◆ Data for analysis ◆
====================
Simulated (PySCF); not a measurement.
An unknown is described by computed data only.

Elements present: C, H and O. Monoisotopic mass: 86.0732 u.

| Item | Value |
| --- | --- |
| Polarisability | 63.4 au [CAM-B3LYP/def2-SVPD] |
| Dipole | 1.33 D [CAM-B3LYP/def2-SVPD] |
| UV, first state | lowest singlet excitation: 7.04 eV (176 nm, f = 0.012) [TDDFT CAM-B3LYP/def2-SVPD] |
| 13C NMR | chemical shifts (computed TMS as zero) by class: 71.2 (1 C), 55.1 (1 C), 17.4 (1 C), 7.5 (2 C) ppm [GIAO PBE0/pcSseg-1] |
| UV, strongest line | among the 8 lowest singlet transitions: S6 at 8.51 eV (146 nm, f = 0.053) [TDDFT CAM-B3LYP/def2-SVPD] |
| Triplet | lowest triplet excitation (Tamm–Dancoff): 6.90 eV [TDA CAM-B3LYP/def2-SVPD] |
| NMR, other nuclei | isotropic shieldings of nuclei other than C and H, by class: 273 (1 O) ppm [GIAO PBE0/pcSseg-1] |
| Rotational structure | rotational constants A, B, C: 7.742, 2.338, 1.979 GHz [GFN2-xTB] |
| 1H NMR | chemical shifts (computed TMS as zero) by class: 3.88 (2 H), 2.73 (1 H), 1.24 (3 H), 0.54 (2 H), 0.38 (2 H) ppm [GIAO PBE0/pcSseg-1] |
====================

◆ Brief ◆
Return a word-for-word copy of the lines from the beginning of the listing to the line holding "GHz [GFN2-xTB] |", both kept.

◆ Exercise solution ◆
Simulated (PySCF); not a measurement.
An unknown is described by computed data only.

Elements present: C, H and O. Monoisotopic mass: 86.0732 u.

| Item | Value |
| --- | --- |
| Polarisability | 63.4 au [CAM-B3LYP/def2-SVPD] |
| Dipole | 1.33 D [CAM-B3LYP/def2-SVPD] |
| UV, first state | lowest singlet excitation: 7.04 eV (176 nm, f = 0.012) [TDDFT CAM-B3LYP/def2-SVPD] |
| 13C NMR | chemical shifts (computed TMS as zero) by class: 71.2 (1 C), 55.1 (1 C), 17.4 (1 C), 7.5 (2 C) ppm [GIAO PBE0/pcSseg-1] |
| UV, strongest line | among the 8 lowest singlet transitions: S6 at 8.51 eV (146 nm, f = 0.053) [TDDFT CAM-B3LYP/def2-SVPD] |
| Triplet | lowest triplet excitation (Tamm–Dancoff): 6.90 eV [TDA CAM-B3LYP/def2-SVPD] |
| NMR, other nuclei | isotropic shieldings of nuclei other than C and H, by class: 273 (1 O) ppm [GIAO PBE0/pcSseg-1] |
| Rotational structure | rotational constants A, B, C: 7.742, 2.338, 1.979 GHz [GFN2-xTB] |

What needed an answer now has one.